» **ASSIGNED TASK**: Beginning with the first entry, print all the records exactly.

» **RECORD SET**:

=== Section Start ===

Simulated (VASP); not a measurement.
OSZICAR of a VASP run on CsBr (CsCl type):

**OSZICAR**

=== Section End ===

» **SOLUTION**:
Simulated (VASP); not a measurement.
OSZICAR of a VASP run on CsBr (CsCl type):

**OSZICAR**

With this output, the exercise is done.